(Stored data):
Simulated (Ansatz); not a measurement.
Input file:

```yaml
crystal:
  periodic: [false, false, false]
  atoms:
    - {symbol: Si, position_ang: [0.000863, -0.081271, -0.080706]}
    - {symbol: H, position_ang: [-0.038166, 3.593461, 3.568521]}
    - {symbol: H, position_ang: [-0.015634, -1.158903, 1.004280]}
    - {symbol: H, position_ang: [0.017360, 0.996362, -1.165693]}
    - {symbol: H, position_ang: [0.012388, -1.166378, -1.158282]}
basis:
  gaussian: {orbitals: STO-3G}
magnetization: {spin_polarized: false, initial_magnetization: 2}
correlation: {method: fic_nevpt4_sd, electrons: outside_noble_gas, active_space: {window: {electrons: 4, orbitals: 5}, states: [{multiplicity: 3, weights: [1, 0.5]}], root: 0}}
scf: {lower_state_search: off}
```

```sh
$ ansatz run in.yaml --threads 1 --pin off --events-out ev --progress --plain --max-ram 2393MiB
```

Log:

(Work task):
The material above must be returned in full, exactly as written.

(Response box):
Simulated (Ansatz); not a measurement.
Input file:

```yaml
crystal:
  periodic: [false, false, false]
  atoms:
    - {symbol: Si, position_ang: [0.000863, -0.081271, -0.080706]}
    - {symbol: H, position_ang: [-0.038166, 3.593461, 3.568521]}
    - {symbol: H, position_ang: [-0.015634, -1.158903, 1.004280]}
    - {symbol: H, position_ang: [0.017360, 0.996362, -1.165693]}
    - {symbol: H, position_ang: [0.012388, -1.166378, -1.158282]}
basis:
  gaussian: {orbitals: STO-3G}
magnetization: {spin_polarized: false, initial_magnetization: 2}
correlation: {method: fic_nevpt4_sd, electrons: outside_noble_gas, active_space: {window: {electrons: 4, orbitals: 5}, states: [{multiplicity: 3, weights: [1, 0.5]}], root: 0}}
scf: {lower_state_search: off}
```

```sh
$ ansatz run in.yaml --threads 1 --pin off --events-out ev --progress --plain --max-ram 2393MiB
```

Log:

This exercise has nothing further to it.